## MATERIAL SHOWN
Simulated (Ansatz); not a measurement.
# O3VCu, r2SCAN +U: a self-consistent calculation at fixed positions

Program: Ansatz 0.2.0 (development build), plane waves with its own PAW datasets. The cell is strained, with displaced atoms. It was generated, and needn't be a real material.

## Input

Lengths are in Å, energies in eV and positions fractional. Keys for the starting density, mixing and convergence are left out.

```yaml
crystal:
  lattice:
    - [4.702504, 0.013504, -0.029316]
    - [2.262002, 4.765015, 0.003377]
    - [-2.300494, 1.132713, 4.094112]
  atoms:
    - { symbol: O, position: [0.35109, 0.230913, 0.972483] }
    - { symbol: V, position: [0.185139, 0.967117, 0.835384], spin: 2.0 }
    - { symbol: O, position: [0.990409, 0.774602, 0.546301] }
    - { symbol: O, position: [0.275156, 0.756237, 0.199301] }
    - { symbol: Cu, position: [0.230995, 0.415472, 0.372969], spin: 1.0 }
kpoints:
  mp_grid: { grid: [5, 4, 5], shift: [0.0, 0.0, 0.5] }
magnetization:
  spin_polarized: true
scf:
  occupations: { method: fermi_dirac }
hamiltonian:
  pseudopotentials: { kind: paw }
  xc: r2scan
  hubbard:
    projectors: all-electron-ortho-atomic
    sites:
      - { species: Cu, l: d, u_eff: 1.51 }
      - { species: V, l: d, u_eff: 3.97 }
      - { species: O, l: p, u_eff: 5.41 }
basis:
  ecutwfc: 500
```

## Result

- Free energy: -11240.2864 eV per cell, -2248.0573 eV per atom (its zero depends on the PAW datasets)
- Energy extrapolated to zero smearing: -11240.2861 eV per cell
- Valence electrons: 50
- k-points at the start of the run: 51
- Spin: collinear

## WORK ORDER
Up to and including the line with "- k-points at the start of the run: 51", restate the records above word for word from the very first line.

## WORKED SOLUTION
Simulated (Ansatz); not a measurement.
# O3VCu, r2SCAN +U: a self-consistent calculation at fixed positions

Program: Ansatz 0.2.0 (development build), plane waves with its own PAW datasets. The cell is strained, with displaced atoms. It was generated, and needn't be a real material.

## Input

Lengths are in Å, energies in eV and positions fractional. Keys for the starting density, mixing and convergence are left out.

```yaml
crystal:
  lattice:
    - [4.702504, 0.013504, -0.029316]
    - [2.262002, 4.765015, 0.003377]
    - [-2.300494, 1.132713, 4.094112]
  atoms:
    - { symbol: O, position: [0.35109, 0.230913, 0.972483] }
    - { symbol: V, position: [0.185139, 0.967117, 0.835384], spin: 2.0 }
    - { symbol: O, position: [0.990409, 0.774602, 0.546301] }
    - { symbol: O, position: [0.275156, 0.756237, 0.199301] }
    - { symbol: Cu, position: [0.230995, 0.415472, 0.372969], spin: 1.0 }
kpoints:
  mp_grid: { grid: [5, 4, 5], shift: [0.0, 0.0, 0.5] }
magnetization:
  spin_polarized: true
scf:
  occupations: { method: fermi_dirac }
hamiltonian:
  pseudopotentials: { kind: paw }
  xc: r2scan
  hubbard:
    projectors: all-electron-ortho-atomic
    sites:
      - { species: Cu, l: d, u_eff: 1.51 }
      - { species: V, l: d, u_eff: 3.97 }
      - { species: O, l: p, u_eff: 5.41 }
basis:
  ecutwfc: 500
```

## Result

- Free energy: -11240.2864 eV per cell, -2248.0573 eV per atom (its zero depends on the PAW datasets)
- Energy extrapolated to zero smearing: -11240.2861 eV per cell
- Valence electrons: 50
- k-points at the start of the run: 51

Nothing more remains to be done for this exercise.